• **Required action**
Only one stretch of the data is wanted: the line containing "# AlCu: the cost of one run", the line containing "## (1) The system as given", and every line between them, copied exactly.

• **Extracted data**
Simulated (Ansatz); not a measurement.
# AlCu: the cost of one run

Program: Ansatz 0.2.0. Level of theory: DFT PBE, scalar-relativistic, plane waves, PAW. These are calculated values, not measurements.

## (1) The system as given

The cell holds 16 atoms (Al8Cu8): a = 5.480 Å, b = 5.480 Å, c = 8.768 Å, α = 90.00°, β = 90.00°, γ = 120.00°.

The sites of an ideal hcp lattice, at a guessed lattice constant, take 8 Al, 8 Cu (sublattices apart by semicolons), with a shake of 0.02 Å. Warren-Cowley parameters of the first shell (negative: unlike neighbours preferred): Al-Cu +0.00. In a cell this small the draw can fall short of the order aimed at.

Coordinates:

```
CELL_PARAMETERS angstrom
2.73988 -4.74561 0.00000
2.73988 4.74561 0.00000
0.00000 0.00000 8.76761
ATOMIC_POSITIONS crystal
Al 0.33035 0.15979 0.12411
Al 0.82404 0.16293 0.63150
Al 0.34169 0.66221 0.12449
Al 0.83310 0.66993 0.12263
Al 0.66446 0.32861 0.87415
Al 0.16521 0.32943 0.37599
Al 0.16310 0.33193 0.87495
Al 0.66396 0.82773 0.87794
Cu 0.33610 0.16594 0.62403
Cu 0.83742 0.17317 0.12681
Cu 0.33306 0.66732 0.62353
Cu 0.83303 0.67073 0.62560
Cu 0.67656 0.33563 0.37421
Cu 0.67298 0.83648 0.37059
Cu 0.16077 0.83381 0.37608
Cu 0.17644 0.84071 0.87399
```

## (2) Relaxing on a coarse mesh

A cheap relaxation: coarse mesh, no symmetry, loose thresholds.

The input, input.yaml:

• **Worked solution**
# AlCu: the cost of one run

Program: Ansatz 0.2.0. Level of theory: DFT PBE, scalar-relativistic, plane waves, PAW. These are calculated values, not measurements.

## (1) The system as given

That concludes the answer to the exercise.